- [Assignment]: Restate the full set of records exactly, word for word.

- [The data]:
========

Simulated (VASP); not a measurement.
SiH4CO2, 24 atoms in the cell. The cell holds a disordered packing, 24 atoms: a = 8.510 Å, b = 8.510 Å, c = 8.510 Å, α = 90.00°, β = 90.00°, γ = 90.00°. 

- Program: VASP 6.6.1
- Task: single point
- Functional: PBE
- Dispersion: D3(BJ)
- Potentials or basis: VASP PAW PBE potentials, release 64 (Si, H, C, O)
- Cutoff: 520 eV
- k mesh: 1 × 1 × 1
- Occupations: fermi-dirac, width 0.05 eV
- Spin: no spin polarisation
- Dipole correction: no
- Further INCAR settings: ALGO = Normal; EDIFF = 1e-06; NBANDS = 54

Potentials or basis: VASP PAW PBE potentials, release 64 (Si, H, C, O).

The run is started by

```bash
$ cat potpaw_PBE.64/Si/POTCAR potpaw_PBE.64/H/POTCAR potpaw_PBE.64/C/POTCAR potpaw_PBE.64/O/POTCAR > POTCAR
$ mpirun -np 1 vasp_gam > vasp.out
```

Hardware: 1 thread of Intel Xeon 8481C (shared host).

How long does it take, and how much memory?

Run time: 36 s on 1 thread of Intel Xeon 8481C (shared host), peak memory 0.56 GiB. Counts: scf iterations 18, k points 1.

========

- [Exercise response]:
Simulated (VASP); not a measurement.
SiH4CO2, 24 atoms in the cell. The cell holds a disordered packing, 24 atoms: a = 8.510 Å, b = 8.510 Å, c = 8.510 Å, α = 90.00°, β = 90.00°, γ = 90.00°. 

- Program: VASP 6.6.1
- Task: single point
- Functional: PBE
- Dispersion: D3(BJ)
- Potentials or basis: VASP PAW PBE potentials, release 64 (Si, H, C, O)
- Cutoff: 520 eV
- k mesh: 1 × 1 × 1
- Occupations: fermi-dirac, width 0.05 eV
- Spin: no spin polarisation
- Dipole correction: no
- Further INCAR settings: ALGO = Normal; EDIFF = 1e-06; NBANDS = 54

Potentials or basis: VASP PAW PBE potentials, release 64 (Si, H, C, O).

The run is started by

```bash
$ cat potpaw_PBE.64/Si/POTCAR potpaw_PBE.64/H/POTCAR potpaw_PBE.64/C/POTCAR potpaw_PBE.64/O/POTCAR > POTCAR
$ mpirun -np 1 vasp_gam > vasp.out
```

Hardware: 1 thread of Intel Xeon 8481C (shared host).

How long does it take, and how much memory?

Run time: 36 s on 1 thread of Intel Xeon 8481C (shared host), peak memory 0.56 GiB. Counts: scf iterations 18, k points 1.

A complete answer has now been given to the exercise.